+---+

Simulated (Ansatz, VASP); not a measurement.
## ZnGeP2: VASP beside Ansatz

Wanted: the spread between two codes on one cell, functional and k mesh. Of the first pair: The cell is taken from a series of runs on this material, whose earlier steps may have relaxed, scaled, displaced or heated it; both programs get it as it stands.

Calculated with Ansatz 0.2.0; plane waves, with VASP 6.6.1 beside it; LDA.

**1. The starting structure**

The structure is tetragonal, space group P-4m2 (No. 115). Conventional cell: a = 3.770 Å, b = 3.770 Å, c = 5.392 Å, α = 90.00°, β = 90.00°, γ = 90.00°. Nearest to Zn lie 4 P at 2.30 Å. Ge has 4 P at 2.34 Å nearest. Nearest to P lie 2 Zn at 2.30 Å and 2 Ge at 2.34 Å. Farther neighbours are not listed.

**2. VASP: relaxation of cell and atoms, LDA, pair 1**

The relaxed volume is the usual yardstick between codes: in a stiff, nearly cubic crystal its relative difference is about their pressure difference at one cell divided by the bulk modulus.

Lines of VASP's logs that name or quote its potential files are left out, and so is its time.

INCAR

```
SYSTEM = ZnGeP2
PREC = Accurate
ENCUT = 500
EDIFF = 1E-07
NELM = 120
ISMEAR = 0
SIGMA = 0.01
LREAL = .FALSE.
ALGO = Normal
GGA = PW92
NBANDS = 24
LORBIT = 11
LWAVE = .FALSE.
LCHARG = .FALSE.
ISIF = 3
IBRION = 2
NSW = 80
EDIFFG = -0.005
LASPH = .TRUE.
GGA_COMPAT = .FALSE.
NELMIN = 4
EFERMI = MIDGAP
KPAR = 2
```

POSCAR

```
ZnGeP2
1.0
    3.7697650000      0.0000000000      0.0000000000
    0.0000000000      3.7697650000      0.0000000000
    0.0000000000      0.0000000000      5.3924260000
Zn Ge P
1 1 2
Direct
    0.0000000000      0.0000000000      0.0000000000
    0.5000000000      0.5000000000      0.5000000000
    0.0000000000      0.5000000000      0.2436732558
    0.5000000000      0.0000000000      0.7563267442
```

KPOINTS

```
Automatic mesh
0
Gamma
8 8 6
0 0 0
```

+---+

Brief: From the entries above, return exactly the line containing "## ZnGeP2: VASP beside Ansatz", the line containing "LDA, pair 1**", and all lines between, and nothing else.

Exercise result:
## ZnGeP2: VASP beside Ansatz

Wanted: the spread between two codes on one cell, functional and k mesh. Of the first pair: The cell is taken from a series of runs on this material, whose earlier steps may have relaxed, scaled, displaced or heated it; both programs get it as it stands.

Calculated with Ansatz 0.2.0; plane waves, with VASP 6.6.1 beside it; LDA.

**1. The starting structure**

The structure is tetragonal, space group P-4m2 (No. 115). Conventional cell: a = 3.770 Å, b = 3.770 Å, c = 5.392 Å, α = 90.00°, β = 90.00°, γ = 90.00°. Nearest to Zn lie 4 P at 2.30 Å. Ge has 4 P at 2.34 Å nearest. Nearest to P lie 2 Zn at 2.30 Å and 2 Ge at 2.34 Å. Farther neighbours are not listed.

**2. VASP: relaxation of cell and atoms, LDA, pair 1**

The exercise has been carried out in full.